SOURCE INFORMATION

-=-=-=-=-

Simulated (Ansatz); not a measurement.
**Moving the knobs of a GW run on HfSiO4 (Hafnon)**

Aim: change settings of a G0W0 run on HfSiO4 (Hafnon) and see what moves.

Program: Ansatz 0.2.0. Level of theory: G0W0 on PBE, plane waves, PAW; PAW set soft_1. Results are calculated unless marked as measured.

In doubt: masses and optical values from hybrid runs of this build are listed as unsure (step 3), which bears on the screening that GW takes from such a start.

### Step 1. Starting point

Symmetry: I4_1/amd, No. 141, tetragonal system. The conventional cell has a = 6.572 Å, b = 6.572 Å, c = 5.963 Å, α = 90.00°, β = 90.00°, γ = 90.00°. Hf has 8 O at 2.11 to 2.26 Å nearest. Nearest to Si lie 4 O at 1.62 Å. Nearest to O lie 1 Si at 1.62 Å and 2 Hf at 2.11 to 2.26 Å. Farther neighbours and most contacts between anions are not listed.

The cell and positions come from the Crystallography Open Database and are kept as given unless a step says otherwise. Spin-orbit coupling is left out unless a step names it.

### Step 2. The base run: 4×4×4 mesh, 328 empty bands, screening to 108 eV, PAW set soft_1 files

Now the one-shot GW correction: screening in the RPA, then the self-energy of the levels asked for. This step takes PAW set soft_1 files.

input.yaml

-=-=-=-=-

Return each line exactly, beginning at the start of the material above and ending at the line that includes "Symmetry: I4_1/amd, No.", with both of those kept.

Simulated (Ansatz); not a measurement.
**Moving the knobs of a GW run on HfSiO4 (Hafnon)**

Aim: change settings of a G0W0 run on HfSiO4 (Hafnon) and see what moves.

Program: Ansatz 0.2.0. Level of theory: G0W0 on PBE, plane waves, PAW; PAW set soft_1. Results are calculated unless marked as measured.

In doubt: masses and optical values from hybrid runs of this build are listed as unsure (step 3), which bears on the screening that GW takes from such a start.

### Step 1. Starting point

Symmetry: I4_1/amd, No. 141, tetragonal system. The conventional cell has a = 6.572 Å, b = 6.572 Å, c = 5.963 Å, α = 90.00°, β = 90.00°, γ = 90.00°. Hf has 8 O at 2.11 to 2.26 Å nearest. Nearest to Si lie 4 O at 1.62 Å. Nearest to O lie 1 Si at 1.62 Å and 2 Hf at 2.11 to 2.26 Å. Farther neighbours and most contacts between anions are not listed.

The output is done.